## Record excerpts
---------------

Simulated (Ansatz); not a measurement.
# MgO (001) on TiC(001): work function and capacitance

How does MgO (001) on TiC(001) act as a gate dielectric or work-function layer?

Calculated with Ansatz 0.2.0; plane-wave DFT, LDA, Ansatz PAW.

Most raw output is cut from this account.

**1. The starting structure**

---------------

## Task item
Copy every line of the material, please, keeping it exactly the same.

## Reply
Simulated (Ansatz); not a measurement.
# MgO (001) on TiC(001): work function and capacitance

How does MgO (001) on TiC(001) act as a gate dielectric or work-function layer?

Calculated with Ansatz 0.2.0; plane-wave DFT, LDA, Ansatz PAW.

Most raw output is cut from this account.

**1. The starting structure**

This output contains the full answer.